------------------------------------------------
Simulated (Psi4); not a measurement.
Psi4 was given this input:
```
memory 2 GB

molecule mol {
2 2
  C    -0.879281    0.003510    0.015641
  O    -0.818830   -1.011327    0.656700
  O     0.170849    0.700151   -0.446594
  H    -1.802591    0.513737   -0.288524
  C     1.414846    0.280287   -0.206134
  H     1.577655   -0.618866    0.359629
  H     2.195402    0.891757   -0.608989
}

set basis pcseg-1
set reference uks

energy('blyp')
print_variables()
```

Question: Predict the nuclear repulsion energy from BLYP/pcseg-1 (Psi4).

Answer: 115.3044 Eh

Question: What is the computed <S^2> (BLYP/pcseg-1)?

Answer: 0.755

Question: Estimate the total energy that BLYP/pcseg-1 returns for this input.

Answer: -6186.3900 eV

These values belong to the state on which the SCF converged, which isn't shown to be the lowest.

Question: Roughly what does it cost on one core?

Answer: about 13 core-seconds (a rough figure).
------------------------------------------------

Please restate, word for word, the lines of the entries that run from the first line through the one holding "Answer: -6186.3900 eV", and add nothing.

Simulated (Psi4); not a measurement.
Psi4 was given this input:
```
memory 2 GB

molecule mol {
2 2
  C    -0.879281    0.003510    0.015641
  O    -0.818830   -1.011327    0.656700
  O     0.170849    0.700151   -0.446594
  H    -1.802591    0.513737   -0.288524
  C     1.414846    0.280287   -0.206134
  H     1.577655   -0.618866    0.359629
  H     2.195402    0.891757   -0.608989
}

set basis pcseg-1
set reference uks

energy('blyp')
print_variables()
```

Question: Predict the nuclear repulsion energy from BLYP/pcseg-1 (Psi4).

Answer: 115.3044 Eh

Question: What is the computed <S^2> (BLYP/pcseg-1)?

Answer: 0.755

Question: Estimate the total energy that BLYP/pcseg-1 returns for this input.

Answer: -6186.3900 eV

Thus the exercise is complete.